Please transcribe the entries below without changing a single character.

══ DATA TO EXAMINE ══

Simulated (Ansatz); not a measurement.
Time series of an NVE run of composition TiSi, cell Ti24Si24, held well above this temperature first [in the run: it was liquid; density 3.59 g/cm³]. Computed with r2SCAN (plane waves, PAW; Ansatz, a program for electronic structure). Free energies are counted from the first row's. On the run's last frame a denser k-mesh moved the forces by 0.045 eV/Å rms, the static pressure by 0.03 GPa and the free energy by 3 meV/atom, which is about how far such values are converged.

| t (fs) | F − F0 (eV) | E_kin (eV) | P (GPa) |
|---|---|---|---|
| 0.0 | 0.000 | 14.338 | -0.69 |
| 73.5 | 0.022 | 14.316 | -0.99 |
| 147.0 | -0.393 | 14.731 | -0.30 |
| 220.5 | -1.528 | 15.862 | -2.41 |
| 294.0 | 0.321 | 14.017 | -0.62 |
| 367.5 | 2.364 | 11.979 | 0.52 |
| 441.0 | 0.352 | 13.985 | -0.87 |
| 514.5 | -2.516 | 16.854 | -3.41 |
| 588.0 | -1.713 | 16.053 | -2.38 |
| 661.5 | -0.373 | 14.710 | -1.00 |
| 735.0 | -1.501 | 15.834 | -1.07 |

═══

▸ TASK SOLUTION
Simulated (Ansatz); not a measurement.
Time series of an NVE run of composition TiSi, cell Ti24Si24, held well above this temperature first [in the run: it was liquid; density 3.59 g/cm³]. Computed with r2SCAN (plane waves, PAW; Ansatz, a program for electronic structure). Free energies are counted from the first row's. On the run's last frame a denser k-mesh moved the forces by 0.045 eV/Å rms, the static pressure by 0.03 GPa and the free energy by 3 meV/atom, which is about how far such values are converged.

| t (fs) | F − F0 (eV) | E_kin (eV) | P (GPa) |
|---|---|---|---|
| 0.0 | 0.000 | 14.338 | -0.69 |
| 73.5 | 0.022 | 14.316 | -0.99 |
| 147.0 | -0.393 | 14.731 | -0.30 |
| 220.5 | -1.528 | 15.862 | -2.41 |
| 294.0 | 0.321 | 14.017 | -0.62 |
| 367.5 | 2.364 | 11.979 | 0.52 |
| 441.0 | 0.352 | 13.985 | -0.87 |
| 514.5 | -2.516 | 16.854 | -3.41 |
| 588.0 | -1.713 | 16.053 | -2.38 |
| 661.5 | -0.373 | 14.710 | -1.00 |
| 735.0 | -1.501 | 15.834 | -1.07 |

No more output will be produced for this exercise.